*Data extract:*
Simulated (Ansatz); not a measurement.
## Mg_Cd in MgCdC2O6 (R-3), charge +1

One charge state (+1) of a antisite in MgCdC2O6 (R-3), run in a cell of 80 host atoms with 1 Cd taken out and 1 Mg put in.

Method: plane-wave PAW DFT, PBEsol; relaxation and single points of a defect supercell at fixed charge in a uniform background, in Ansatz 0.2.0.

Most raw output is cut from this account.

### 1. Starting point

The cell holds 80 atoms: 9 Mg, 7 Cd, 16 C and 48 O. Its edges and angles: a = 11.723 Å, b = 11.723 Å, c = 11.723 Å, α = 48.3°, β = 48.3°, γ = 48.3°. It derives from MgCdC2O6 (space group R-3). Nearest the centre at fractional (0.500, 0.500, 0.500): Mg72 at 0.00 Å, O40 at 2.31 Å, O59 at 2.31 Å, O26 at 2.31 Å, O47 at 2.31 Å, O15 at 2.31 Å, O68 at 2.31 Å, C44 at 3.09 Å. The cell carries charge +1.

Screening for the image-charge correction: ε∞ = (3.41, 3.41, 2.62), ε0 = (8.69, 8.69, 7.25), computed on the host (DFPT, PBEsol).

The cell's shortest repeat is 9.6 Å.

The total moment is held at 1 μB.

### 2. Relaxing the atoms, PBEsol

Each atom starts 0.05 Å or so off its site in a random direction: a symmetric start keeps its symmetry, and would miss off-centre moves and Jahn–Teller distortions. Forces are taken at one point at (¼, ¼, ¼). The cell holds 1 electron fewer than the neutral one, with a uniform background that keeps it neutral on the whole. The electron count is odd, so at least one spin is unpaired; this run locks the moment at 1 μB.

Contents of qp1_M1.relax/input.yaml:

*Requirement:* What is needed is every line from the start of the entries through the line containing "The cell holds 80", returned word for word and nothing else.

*Response area:*
Simulated (Ansatz); not a measurement.
## Mg_Cd in MgCdC2O6 (R-3), charge +1

One charge state (+1) of a antisite in MgCdC2O6 (R-3), run in a cell of 80 host atoms with 1 Cd taken out and 1 Mg put in.

Method: plane-wave PAW DFT, PBEsol; relaxation and single points of a defect supercell at fixed charge in a uniform background, in Ansatz 0.2.0.

Most raw output is cut from this account.

### 1. Starting point

The cell holds 80 atoms: 9 Mg, 7 Cd, 16 C and 48 O. Its edges and angles: a = 11.723 Å, b = 11.723 Å, c = 11.723 Å, α = 48.3°, β = 48.3°, γ = 48.3°. It derives from MgCdC2O6 (space group R-3). Nearest the centre at fractional (0.500, 0.500, 0.500): Mg72 at 0.00 Å, O40 at 2.31 Å, O59 at 2.31 Å, O26 at 2.31 Å, O47 at 2.31 Å, O15 at 2.31 Å, O68 at 2.31 Å, C44 at 3.09 Å. The cell carries charge +1.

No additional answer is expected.